<<<<

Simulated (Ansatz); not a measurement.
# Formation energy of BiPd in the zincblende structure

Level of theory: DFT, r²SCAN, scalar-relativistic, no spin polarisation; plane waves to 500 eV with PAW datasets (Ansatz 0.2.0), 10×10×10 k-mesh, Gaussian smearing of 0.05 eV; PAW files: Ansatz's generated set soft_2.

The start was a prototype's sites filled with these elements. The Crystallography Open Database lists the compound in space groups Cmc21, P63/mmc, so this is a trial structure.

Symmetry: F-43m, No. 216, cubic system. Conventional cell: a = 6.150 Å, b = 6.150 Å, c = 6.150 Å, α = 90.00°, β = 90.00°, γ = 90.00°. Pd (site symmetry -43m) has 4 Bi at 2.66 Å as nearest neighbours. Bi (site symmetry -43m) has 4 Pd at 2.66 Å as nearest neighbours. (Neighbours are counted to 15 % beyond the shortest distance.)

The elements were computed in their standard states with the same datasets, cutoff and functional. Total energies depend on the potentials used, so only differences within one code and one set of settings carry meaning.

>>>>

→ **BRIEF**: The full listing is to be restated word for word.

→ **TASK ANSWER**:
Simulated (Ansatz); not a measurement.
# Formation energy of BiPd in the zincblende structure

Level of theory: DFT, r²SCAN, scalar-relativistic, no spin polarisation; plane waves to 500 eV with PAW datasets (Ansatz 0.2.0), 10×10×10 k-mesh, Gaussian smearing of 0.05 eV; PAW files: Ansatz's generated set soft_2.

The start was a prototype's sites filled with these elements. The Crystallography Open Database lists the compound in space groups Cmc21, P63/mmc, so this is a trial structure.

Symmetry: F-43m, No. 216, cubic system. Conventional cell: a = 6.150 Å, b = 6.150 Å, c = 6.150 Å, α = 90.00°, β = 90.00°, γ = 90.00°. Pd (site symmetry -43m) has 4 Bi at 2.66 Å as nearest neighbours. Bi (site symmetry -43m) has 4 Pd at 2.66 Å as nearest neighbours. (Neighbours are counted to 15 % beyond the shortest distance.)

The elements were computed in their standard states with the same datasets, cutoff and functional. Total energies depend on the potentials used, so only differences within one code and one set of settings carry meaning.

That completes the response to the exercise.